## Work request
Return all of the data exactly as given.

## Data extracts
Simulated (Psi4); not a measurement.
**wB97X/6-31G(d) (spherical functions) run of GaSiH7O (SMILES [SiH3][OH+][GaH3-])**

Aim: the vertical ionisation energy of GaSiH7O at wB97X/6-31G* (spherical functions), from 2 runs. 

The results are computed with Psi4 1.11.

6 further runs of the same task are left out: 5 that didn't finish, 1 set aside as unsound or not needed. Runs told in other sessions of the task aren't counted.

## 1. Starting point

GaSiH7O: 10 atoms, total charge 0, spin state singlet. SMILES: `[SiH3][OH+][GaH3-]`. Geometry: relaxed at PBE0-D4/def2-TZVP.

## Expected answer
Simulated (Psi4); not a measurement.
**wB97X/6-31G(d) (spherical functions) run of GaSiH7O (SMILES [SiH3][OH+][GaH3-])**

Aim: the vertical ionisation energy of GaSiH7O at wB97X/6-31G* (spherical functions), from 2 runs. 

The results are computed with Psi4 1.11.

6 further runs of the same task are left out: 5 that didn't finish, 1 set aside as unsound or not needed. Runs told in other sessions of the task aren't counted.

## 1. Starting point

GaSiH7O: 10 atoms, total charge 0, spin state singlet. SMILES: `[SiH3][OH+][GaH3-]`. Geometry: relaxed at PBE0-D4/def2-TZVP.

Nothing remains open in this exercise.